## DATASET
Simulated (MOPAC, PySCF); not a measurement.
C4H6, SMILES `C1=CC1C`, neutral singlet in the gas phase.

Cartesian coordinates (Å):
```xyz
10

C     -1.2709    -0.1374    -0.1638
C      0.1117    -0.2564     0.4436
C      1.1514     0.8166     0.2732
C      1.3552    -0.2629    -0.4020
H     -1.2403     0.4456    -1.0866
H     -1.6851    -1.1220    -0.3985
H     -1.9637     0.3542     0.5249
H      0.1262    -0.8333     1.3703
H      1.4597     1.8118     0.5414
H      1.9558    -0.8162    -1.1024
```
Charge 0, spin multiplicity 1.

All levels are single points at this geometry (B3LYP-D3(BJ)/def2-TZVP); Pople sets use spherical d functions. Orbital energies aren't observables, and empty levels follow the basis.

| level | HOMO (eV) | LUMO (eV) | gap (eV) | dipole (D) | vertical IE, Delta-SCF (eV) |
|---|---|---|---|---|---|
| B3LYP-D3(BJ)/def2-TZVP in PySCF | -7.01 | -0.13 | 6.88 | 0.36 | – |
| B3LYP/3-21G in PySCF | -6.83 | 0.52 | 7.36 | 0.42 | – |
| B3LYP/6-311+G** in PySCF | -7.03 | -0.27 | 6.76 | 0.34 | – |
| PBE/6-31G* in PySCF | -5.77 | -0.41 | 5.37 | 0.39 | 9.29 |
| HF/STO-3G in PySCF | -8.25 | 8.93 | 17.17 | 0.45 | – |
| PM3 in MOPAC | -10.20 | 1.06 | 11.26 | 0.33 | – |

## BRIEF
Could you return, word for word, only the lines running from the first line of the material above to the line that contains "All levels are", inclusive?

## YOUR SOLUTION
Simulated (MOPAC, PySCF); not a measurement.
C4H6, SMILES `C1=CC1C`, neutral singlet in the gas phase.

Cartesian coordinates (Å):
```xyz
10

C     -1.2709    -0.1374    -0.1638
C      0.1117    -0.2564     0.4436
C      1.1514     0.8166     0.2732
C      1.3552    -0.2629    -0.4020
H     -1.2403     0.4456    -1.0866
H     -1.6851    -1.1220    -0.3985
H     -1.9637     0.3542     0.5249
H      0.1262    -0.8333     1.3703
H      1.4597     1.8118     0.5414
H      1.9558    -0.8162    -1.1024
```
Charge 0, spin multiplicity 1.

All levels are single points at this geometry (B3LYP-D3(BJ)/def2-TZVP); Pople sets use spherical d functions. Orbital energies aren't observables, and empty levels follow the basis.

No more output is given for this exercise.